TASK ITEM | Transcribe the records below exactly, from their first line through the line containing "Wanted: ground state, empty". Omit every line after it.

****************

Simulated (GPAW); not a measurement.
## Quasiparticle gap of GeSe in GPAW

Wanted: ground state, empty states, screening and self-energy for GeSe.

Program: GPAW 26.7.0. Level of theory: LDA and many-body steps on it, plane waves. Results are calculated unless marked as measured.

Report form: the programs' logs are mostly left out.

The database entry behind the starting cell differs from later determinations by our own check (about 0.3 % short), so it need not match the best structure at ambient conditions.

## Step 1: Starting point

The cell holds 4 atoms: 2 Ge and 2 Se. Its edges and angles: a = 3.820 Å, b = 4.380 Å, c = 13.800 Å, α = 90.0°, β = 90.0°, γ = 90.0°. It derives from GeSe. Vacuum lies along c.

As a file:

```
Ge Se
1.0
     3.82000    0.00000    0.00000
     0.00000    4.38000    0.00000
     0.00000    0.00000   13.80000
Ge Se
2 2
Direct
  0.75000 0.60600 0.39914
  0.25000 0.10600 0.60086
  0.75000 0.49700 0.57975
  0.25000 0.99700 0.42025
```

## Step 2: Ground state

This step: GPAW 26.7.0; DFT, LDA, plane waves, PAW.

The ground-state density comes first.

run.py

****************

YOUR RESPONSE |
Simulated (GPAW); not a measurement.
## Quasiparticle gap of GeSe in GPAW

Wanted: ground state, empty states, screening and self-energy for GeSe.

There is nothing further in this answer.